- **DATA FOR REVIEW**
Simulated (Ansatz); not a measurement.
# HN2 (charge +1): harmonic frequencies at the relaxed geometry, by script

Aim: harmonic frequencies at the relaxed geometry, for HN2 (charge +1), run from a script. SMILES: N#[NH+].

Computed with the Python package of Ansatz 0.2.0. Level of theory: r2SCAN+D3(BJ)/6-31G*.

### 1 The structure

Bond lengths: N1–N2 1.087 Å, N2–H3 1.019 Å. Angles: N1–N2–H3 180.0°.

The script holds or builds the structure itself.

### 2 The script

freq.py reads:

- **TASK ITEM**
Give all of the entries again, exactly.

- **WORKED SOLUTION**
Simulated (Ansatz); not a measurement.
# HN2 (charge +1): harmonic frequencies at the relaxed geometry, by script

Aim: harmonic frequencies at the relaxed geometry, for HN2 (charge +1), run from a script. SMILES: N#[NH+].

Computed with the Python package of Ansatz 0.2.0. Level of theory: r2SCAN+D3(BJ)/6-31G*.

### 1 The structure

Bond lengths: N1–N2 1.087 Å, N2–H3 1.019 Å. Angles: N1–N2–H3 180.0°.

The script holds or builds the structure itself.

### 2 The script

freq.py reads:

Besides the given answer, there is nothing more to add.